════════════════

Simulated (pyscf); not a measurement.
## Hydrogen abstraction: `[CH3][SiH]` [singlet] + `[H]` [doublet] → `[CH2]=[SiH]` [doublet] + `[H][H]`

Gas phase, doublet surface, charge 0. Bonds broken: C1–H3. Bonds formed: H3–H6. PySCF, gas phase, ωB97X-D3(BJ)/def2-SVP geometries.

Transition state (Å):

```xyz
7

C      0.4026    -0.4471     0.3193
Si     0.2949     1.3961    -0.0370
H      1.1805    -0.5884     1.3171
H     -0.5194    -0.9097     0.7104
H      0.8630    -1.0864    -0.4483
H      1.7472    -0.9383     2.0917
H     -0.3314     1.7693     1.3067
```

════════════════

Task item:
Transcribe the full listing exactly, omitting nothing.

Answer area:
Simulated (pyscf); not a measurement.
## Hydrogen abstraction: `[CH3][SiH]` [singlet] + `[H]` [doublet] → `[CH2]=[SiH]` [doublet] + `[H][H]`

Gas phase, doublet surface, charge 0. Bonds broken: C1–H3. Bonds formed: H3–H6. PySCF, gas phase, ωB97X-D3(BJ)/def2-SVP geometries.

Transition state (Å):

```xyz
7

C      0.4026    -0.4471     0.3193
Si     0.2949     1.3961    -0.0370
H      1.1805    -0.5884     1.3171
H     -0.5194    -0.9097     0.7104
H      0.8630    -1.0864    -0.4483
H      1.7472    -0.9383     2.0917
H     -0.3314     1.7693     1.3067
```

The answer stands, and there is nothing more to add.